» **INFORMATION SUPPLIED**
[Start of Attachment]

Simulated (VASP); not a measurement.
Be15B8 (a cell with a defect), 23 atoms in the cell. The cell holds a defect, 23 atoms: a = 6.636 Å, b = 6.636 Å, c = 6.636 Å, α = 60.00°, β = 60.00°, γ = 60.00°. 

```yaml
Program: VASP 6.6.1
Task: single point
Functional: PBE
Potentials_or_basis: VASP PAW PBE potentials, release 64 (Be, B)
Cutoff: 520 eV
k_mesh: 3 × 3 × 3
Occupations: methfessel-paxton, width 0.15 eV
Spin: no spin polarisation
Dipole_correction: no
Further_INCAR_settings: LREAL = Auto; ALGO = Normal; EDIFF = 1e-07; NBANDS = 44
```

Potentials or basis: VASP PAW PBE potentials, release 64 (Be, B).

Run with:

[End of Attachment]

» **REQUIREMENT**
Output every record above, exactly as written.

» **TASK ANSWER**
Simulated (VASP); not a measurement.
Be15B8 (a cell with a defect), 23 atoms in the cell. The cell holds a defect, 23 atoms: a = 6.636 Å, b = 6.636 Å, c = 6.636 Å, α = 60.00°, β = 60.00°, γ = 60.00°. 

```yaml
Program: VASP 6.6.1
Task: single point
Functional: PBE
Potentials_or_basis: VASP PAW PBE potentials, release 64 (Be, B)
Cutoff: 520 eV
k_mesh: 3 × 3 × 3
Occupations: methfessel-paxton, width 0.15 eV
Spin: no spin polarisation
Dipole_correction: no
Further_INCAR_settings: LREAL = Auto; ALGO = Normal; EDIFF = 1e-07; NBANDS = 44
```

Potentials or basis: VASP PAW PBE potentials, release 64 (Be, B).

Run with:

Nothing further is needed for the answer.